Extracted information:
-.-.-
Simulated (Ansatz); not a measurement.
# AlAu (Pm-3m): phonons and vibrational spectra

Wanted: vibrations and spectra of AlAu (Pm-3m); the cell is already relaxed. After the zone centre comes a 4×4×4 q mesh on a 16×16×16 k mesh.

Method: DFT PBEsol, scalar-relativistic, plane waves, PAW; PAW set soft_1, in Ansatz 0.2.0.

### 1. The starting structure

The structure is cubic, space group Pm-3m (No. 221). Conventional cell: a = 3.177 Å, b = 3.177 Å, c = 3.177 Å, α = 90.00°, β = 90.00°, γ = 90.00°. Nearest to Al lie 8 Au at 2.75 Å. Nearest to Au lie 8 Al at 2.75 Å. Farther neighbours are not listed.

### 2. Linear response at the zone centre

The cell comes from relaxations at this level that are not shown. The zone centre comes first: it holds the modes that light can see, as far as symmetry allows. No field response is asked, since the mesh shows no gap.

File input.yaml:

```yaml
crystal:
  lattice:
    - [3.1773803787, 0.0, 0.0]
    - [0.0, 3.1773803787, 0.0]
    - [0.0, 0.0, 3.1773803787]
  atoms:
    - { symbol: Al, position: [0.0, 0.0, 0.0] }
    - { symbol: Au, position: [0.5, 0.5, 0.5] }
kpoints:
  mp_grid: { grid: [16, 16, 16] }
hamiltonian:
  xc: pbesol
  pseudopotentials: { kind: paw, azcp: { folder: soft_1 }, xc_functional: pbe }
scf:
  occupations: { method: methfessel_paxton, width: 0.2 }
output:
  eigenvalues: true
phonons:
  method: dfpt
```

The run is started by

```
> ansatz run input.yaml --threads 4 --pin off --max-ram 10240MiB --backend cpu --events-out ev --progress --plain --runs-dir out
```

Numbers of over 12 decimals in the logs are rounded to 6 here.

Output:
-.-.-

Activity: Reproduce exactly, and only, the part of the listing above that begins at the line with "The run is started by" and goes on through the line with "Numbers of over".

Exercise output:
The run is started by

```
> ansatz run input.yaml --threads 4 --pin off --max-ram 10240MiB --backend cpu --events-out ev --progress --plain --runs-dir out
```

Numbers of over 12 decimals in the logs are rounded to 6 here.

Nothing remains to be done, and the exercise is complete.